(Source material):
**********
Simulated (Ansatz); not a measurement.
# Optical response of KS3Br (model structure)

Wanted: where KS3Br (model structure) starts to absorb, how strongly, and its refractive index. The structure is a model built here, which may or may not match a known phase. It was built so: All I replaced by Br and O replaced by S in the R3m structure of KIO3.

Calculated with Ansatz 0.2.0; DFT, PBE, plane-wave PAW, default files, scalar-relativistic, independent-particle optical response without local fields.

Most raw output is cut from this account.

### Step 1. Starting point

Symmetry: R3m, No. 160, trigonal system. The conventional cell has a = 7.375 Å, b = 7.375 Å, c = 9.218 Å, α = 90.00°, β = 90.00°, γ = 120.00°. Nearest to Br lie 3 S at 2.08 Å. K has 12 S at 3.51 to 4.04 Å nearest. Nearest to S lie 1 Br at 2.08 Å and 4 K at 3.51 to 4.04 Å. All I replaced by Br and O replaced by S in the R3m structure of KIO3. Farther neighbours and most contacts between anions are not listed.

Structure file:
**********

(Requirement): Using the material above, retype every line without altering it.

(Response):
Simulated (Ansatz); not a measurement.
# Optical response of KS3Br (model structure)

Wanted: where KS3Br (model structure) starts to absorb, how strongly, and its refractive index. The structure is a model built here, which may or may not match a known phase. It was built so: All I replaced by Br and O replaced by S in the R3m structure of KIO3.

Calculated with Ansatz 0.2.0; DFT, PBE, plane-wave PAW, default files, scalar-relativistic, independent-particle optical response without local fields.

Most raw output is cut from this account.

### Step 1. Starting point

Symmetry: R3m, No. 160, trigonal system. The conventional cell has a = 7.375 Å, b = 7.375 Å, c = 9.218 Å, α = 90.00°, β = 90.00°, γ = 120.00°. Nearest to Br lie 3 S at 2.08 Å. K has 12 S at 3.51 to 4.04 Å nearest. Nearest to S lie 1 Br at 2.08 Å and 4 K at 3.51 to 4.04 Å. All I replaced by Br and O replaced by S in the R3m structure of KIO3. Farther neighbours and most contacts between anions are not listed.

Structure file:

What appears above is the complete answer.